§

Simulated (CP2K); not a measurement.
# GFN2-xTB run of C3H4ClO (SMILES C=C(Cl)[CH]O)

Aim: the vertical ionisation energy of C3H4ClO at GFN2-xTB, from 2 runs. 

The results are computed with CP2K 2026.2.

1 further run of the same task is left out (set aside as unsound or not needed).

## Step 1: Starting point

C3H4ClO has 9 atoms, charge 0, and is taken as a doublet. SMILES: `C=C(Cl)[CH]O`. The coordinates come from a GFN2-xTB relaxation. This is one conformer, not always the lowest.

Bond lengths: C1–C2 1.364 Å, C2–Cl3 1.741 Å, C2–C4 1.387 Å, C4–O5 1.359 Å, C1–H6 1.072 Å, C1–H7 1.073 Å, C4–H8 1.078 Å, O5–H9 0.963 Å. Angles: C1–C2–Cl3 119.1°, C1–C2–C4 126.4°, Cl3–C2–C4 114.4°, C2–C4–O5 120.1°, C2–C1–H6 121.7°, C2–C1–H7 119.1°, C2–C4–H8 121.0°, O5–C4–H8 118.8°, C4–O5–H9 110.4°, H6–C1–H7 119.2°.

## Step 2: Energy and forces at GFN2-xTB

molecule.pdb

§

Work request -
Starting at the top of the data above, repeat every line exactly until the line containing "C3H4ClO has 9" has been given, then stop.

Task response -
Simulated (CP2K); not a measurement.
# GFN2-xTB run of C3H4ClO (SMILES C=C(Cl)[CH]O)

Aim: the vertical ionisation energy of C3H4ClO at GFN2-xTB, from 2 runs. 

The results are computed with CP2K 2026.2.

1 further run of the same task is left out (set aside as unsound or not needed).

## Step 1: Starting point

C3H4ClO has 9 atoms, charge 0, and is taken as a doublet. SMILES: `C=C(Cl)[CH]O`. The coordinates come from a GFN2-xTB relaxation. This is one conformer, not always the lowest.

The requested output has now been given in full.